RECORDED INFORMATION.
====

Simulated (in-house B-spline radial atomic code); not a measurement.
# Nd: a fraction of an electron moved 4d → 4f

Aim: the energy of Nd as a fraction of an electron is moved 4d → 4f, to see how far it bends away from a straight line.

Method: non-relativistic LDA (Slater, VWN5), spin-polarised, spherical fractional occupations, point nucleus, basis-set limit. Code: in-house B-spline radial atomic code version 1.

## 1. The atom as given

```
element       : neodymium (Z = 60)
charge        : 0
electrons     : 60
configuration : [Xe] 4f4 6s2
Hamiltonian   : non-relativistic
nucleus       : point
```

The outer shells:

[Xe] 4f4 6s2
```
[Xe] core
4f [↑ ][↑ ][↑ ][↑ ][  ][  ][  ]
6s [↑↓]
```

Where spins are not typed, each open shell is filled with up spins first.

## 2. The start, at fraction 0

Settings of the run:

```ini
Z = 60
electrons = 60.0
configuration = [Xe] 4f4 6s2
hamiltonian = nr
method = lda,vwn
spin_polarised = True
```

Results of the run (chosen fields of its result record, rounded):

====

WORK REQUEST.
Write out exactly the lines between the start of the entries and the line containing "Aim: the energy", including that line and the first one.

YOUR RESPONSE.
Simulated (in-house B-spline radial atomic code); not a measurement.
# Nd: a fraction of an electron moved 4d → 4f

Aim: the energy of Nd as a fraction of an electron is moved 4d → 4f, to see how far it bends away from a straight line.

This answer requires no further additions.